▶ **WORK TASK**
Which lines come from the start of the records through the line that holds "Problem. Fit y"? Write them out word for word.

---------- PROVIDED DATA
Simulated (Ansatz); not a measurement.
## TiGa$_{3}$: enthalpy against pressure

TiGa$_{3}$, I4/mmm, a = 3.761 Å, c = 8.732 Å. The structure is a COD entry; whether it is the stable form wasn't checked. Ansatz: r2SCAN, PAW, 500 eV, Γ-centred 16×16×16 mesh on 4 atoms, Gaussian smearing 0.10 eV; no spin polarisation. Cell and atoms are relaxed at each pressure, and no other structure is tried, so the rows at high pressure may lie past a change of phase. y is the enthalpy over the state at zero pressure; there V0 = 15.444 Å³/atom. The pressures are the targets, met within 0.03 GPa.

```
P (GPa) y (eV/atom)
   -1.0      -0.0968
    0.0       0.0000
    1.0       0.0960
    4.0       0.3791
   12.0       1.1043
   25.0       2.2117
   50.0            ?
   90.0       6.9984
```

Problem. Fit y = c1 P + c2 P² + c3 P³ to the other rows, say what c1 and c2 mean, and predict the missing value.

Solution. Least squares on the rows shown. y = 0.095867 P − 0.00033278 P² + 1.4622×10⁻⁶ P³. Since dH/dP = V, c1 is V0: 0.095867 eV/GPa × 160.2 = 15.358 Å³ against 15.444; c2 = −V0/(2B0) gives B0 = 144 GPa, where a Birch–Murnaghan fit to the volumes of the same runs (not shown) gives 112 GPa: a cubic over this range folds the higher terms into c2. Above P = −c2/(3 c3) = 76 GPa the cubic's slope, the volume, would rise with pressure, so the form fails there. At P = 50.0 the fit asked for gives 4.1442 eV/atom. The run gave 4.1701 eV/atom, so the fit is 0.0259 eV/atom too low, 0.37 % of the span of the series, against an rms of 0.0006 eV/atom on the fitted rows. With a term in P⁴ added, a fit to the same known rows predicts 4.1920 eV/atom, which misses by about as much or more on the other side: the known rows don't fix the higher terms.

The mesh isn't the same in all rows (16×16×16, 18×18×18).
--------------------

▶ **RESPONSE AREA**
Simulated (Ansatz); not a measurement.
## TiGa$_{3}$: enthalpy against pressure

TiGa$_{3}$, I4/mmm, a = 3.761 Å, c = 8.732 Å. The structure is a COD entry; whether it is the stable form wasn't checked. Ansatz: r2SCAN, PAW, 500 eV, Γ-centred 16×16×16 mesh on 4 atoms, Gaussian smearing 0.10 eV; no spin polarisation. Cell and atoms are relaxed at each pressure, and no other structure is tried, so the rows at high pressure may lie past a change of phase. y is the enthalpy over the state at zero pressure; there V0 = 15.444 Å³/atom. The pressures are the targets, met within 0.03 GPa.

```
P (GPa) y (eV/atom)
   -1.0      -0.0968
    0.0       0.0000
    1.0       0.0960
    4.0       0.3791
   12.0       1.1043
   25.0       2.2117
   50.0            ?
   90.0       6.9984
```

Problem. Fit y = c1 P + c2 P² + c3 P³ to the other rows, say what c1 and c2 mean, and predict the missing value.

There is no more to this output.